> _Exercise_: Everything from the first line of the entries below through the line holding "Wanted: where InP" must be printed exactly as written.

> _Record set_:
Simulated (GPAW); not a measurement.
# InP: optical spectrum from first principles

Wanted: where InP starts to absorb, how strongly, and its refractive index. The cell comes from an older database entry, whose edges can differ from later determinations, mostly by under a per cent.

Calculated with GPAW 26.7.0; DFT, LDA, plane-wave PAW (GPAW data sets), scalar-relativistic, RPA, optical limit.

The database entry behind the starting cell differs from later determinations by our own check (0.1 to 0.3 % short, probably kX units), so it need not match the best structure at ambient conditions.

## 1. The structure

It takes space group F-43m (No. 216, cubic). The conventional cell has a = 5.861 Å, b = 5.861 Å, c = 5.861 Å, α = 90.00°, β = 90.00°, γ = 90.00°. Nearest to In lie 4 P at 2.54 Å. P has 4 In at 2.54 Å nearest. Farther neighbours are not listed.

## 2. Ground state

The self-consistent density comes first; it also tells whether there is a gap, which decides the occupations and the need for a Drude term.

> _Task response_:
Simulated (GPAW); not a measurement.
# InP: optical spectrum from first principles

Wanted: where InP starts to absorb, how strongly, and its refractive index. The cell comes from an older database entry, whose edges can differ from later determinations, mostly by under a per cent.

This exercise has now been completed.